**Data under study**
────────────────────
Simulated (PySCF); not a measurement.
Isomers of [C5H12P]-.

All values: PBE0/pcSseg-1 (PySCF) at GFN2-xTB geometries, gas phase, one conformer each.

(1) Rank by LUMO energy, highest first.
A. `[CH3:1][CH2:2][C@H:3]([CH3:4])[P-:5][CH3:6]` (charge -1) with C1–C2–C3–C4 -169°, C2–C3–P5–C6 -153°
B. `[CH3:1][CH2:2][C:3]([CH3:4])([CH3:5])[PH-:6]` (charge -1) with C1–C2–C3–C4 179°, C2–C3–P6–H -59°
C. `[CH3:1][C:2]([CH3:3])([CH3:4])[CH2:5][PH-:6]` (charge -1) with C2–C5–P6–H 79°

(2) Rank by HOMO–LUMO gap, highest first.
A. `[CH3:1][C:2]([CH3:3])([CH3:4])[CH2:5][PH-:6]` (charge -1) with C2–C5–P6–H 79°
────────────────────

**Brief**
Please restate the data word for word, every record included.

**Response box**
Simulated (PySCF); not a measurement.
Isomers of [C5H12P]-.

All values: PBE0/pcSseg-1 (PySCF) at GFN2-xTB geometries, gas phase, one conformer each.

(1) Rank by LUMO energy, highest first.
A. `[CH3:1][CH2:2][C@H:3]([CH3:4])[P-:5][CH3:6]` (charge -1) with C1–C2–C3–C4 -169°, C2–C3–P5–C6 -153°
B. `[CH3:1][CH2:2][C:3]([CH3:4])([CH3:5])[PH-:6]` (charge -1) with C1–C2–C3–C4 179°, C2–C3–P6–H -59°
C. `[CH3:1][C:2]([CH3:3])([CH3:4])[CH2:5][PH-:6]` (charge -1) with C2–C5–P6–H 79°

(2) Rank by HOMO–LUMO gap, highest first.
A. `[CH3:1][C:2]([CH3:3])([CH3:4])[CH2:5][PH-:6]` (charge -1) with C2–C5–P6–H 79°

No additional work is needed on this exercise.